■ Task item ■
Reproduce the lines of the listing exactly, beginning at the top, until the line with "Question: Fill in the values left out." has been reproduced too.

━━━━━━━━━━━━━━━━
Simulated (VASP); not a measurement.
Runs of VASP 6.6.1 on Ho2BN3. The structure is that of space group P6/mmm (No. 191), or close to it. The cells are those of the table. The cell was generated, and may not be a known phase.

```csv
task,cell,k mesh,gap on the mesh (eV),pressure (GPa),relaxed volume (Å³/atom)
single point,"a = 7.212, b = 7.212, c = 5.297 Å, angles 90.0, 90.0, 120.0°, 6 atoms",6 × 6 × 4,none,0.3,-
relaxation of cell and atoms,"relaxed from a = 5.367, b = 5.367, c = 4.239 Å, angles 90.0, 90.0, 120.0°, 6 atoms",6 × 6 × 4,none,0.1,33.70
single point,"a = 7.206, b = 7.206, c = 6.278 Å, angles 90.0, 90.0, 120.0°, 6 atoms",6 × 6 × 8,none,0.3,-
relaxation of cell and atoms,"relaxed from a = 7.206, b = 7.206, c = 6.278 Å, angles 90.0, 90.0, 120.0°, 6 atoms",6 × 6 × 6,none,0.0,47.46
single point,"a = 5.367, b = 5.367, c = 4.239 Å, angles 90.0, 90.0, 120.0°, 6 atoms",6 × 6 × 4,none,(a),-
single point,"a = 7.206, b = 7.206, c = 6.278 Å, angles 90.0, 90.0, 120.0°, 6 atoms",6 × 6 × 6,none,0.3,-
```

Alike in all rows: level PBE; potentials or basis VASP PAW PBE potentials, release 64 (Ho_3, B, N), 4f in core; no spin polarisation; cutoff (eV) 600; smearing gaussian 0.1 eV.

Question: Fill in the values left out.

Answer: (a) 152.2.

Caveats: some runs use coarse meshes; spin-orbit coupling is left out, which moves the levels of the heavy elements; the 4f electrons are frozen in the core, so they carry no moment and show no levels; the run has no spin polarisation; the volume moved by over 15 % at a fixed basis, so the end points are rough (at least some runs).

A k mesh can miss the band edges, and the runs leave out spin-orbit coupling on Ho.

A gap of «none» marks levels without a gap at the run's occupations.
━━━━━━━━━━━━━━━━

■ Exercise output ■
Simulated (VASP); not a measurement.
Runs of VASP 6.6.1 on Ho2BN3. The structure is that of space group P6/mmm (No. 191), or close to it. The cells are those of the table. The cell was generated, and may not be a known phase.

```csv
task,cell,k mesh,gap on the mesh (eV),pressure (GPa),relaxed volume (Å³/atom)
single point,"a = 7.212, b = 7.212, c = 5.297 Å, angles 90.0, 90.0, 120.0°, 6 atoms",6 × 6 × 4,none,0.3,-
relaxation of cell and atoms,"relaxed from a = 5.367, b = 5.367, c = 4.239 Å, angles 90.0, 90.0, 120.0°, 6 atoms",6 × 6 × 4,none,0.1,33.70
single point,"a = 7.206, b = 7.206, c = 6.278 Å, angles 90.0, 90.0, 120.0°, 6 atoms",6 × 6 × 8,none,0.3,-
relaxation of cell and atoms,"relaxed from a = 7.206, b = 7.206, c = 6.278 Å, angles 90.0, 90.0, 120.0°, 6 atoms",6 × 6 × 6,none,0.0,47.46
single point,"a = 5.367, b = 5.367, c = 4.239 Å, angles 90.0, 90.0, 120.0°, 6 atoms",6 × 6 × 4,none,(a),-
single point,"a = 7.206, b = 7.206, c = 6.278 Å, angles 90.0, 90.0, 120.0°, 6 atoms",6 × 6 × 6,none,0.3,-
```

Alike in all rows: level PBE; potentials or basis VASP PAW PBE potentials, release 64 (Ho_3, B, N), 4f in core; no spin polarisation; cutoff (eV) 600; smearing gaussian 0.1 eV.

Question: Fill in the values left out.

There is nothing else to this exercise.